- [INPUT DATA]:
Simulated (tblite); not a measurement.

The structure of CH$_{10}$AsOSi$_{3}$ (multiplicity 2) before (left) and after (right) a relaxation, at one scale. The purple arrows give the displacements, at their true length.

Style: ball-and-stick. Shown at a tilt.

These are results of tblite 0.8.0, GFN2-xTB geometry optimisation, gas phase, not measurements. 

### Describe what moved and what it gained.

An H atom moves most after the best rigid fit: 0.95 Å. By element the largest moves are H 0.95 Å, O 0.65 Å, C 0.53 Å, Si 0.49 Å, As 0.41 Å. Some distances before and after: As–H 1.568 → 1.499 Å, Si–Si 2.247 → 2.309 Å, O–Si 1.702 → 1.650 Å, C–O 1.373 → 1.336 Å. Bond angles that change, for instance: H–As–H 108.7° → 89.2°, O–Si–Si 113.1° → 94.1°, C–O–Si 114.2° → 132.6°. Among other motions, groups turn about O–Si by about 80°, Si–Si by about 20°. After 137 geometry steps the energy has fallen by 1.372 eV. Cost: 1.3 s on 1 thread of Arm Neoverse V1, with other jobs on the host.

- [ACTIVITY]: Set the lines down exactly, from the first line of the records to the line where "These are results" appears, with both ends kept.

- [REPLY]:
Simulated (tblite); not a measurement.

The structure of CH$_{10}$AsOSi$_{3}$ (multiplicity 2) before (left) and after (right) a relaxation, at one scale. The purple arrows give the displacements, at their true length.

Style: ball-and-stick. Shown at a tilt.

These are results of tblite 0.8.0, GFN2-xTB geometry optimisation, gas phase, not measurements. 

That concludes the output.